» Work order
Retype all of the entries word for word.

» The data
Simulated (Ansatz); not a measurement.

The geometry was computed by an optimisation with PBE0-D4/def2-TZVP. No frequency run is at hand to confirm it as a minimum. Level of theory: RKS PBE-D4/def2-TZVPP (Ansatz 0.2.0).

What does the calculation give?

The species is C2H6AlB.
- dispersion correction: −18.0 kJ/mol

» Task response
Simulated (Ansatz); not a measurement.

The geometry was computed by an optimisation with PBE0-D4/def2-TZVP. No frequency run is at hand to confirm it as a minimum. Level of theory: RKS PBE-D4/def2-TZVPP (Ansatz 0.2.0).

What does the calculation give?

The species is C2H6AlB.
- dispersion correction: −18.0 kJ/mol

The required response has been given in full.